» **SUPPLIED DATA**:
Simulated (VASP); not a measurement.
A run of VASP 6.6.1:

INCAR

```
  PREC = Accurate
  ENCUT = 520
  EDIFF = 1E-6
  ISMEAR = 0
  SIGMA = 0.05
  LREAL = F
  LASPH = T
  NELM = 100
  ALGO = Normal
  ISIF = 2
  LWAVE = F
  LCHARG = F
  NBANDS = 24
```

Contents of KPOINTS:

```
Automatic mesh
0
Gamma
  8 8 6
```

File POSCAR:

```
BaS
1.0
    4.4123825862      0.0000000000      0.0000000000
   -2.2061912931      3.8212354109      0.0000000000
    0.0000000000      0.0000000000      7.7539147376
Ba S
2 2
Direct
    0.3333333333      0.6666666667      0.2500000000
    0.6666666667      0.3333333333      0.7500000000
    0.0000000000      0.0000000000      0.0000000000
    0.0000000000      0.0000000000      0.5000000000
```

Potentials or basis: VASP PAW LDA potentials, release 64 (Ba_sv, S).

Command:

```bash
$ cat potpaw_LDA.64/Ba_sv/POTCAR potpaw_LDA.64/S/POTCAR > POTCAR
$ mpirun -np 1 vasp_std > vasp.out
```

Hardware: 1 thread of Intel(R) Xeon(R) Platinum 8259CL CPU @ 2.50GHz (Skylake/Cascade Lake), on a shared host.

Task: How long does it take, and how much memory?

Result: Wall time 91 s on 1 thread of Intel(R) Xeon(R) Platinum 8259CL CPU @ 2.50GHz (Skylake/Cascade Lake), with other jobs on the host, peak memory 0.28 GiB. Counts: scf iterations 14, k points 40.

» **REQUIRED ACTION**: Without any alteration, repeat the entire listing.

» **YOUR SOLUTION**:
Simulated (VASP); not a measurement.
A run of VASP 6.6.1:

INCAR

```
  PREC = Accurate
  ENCUT = 520
  EDIFF = 1E-6
  ISMEAR = 0
  SIGMA = 0.05
  LREAL = F
  LASPH = T
  NELM = 100
  ALGO = Normal
  ISIF = 2
  LWAVE = F
  LCHARG = F
  NBANDS = 24
```

Contents of KPOINTS:

```
Automatic mesh
0
Gamma
  8 8 6
```

File POSCAR:

```
BaS
1.0
    4.4123825862      0.0000000000      0.0000000000
   -2.2061912931      3.8212354109      0.0000000000
    0.0000000000      0.0000000000      7.7539147376
Ba S
2 2
Direct
    0.3333333333      0.6666666667      0.2500000000
    0.6666666667      0.3333333333      0.7500000000
    0.0000000000      0.0000000000      0.0000000000
    0.0000000000      0.0000000000      0.5000000000
```

Potentials or basis: VASP PAW LDA potentials, release 64 (Ba_sv, S).

Command:

```bash
$ cat potpaw_LDA.64/Ba_sv/POTCAR potpaw_LDA.64/S/POTCAR > POTCAR
$ mpirun -np 1 vasp_std > vasp.out
```

Hardware: 1 thread of Intel(R) Xeon(R) Platinum 8259CL CPU @ 2.50GHz (Skylake/Cascade Lake), on a shared host.

Task: How long does it take, and how much memory?

Result: Wall time 91 s on 1 thread of Intel(R) Xeon(R) Platinum 8259CL CPU @ 2.50GHz (Skylake/Cascade Lake), with other jobs on the host, peak memory 0.28 GiB. Counts: scf iterations 14, k points 40.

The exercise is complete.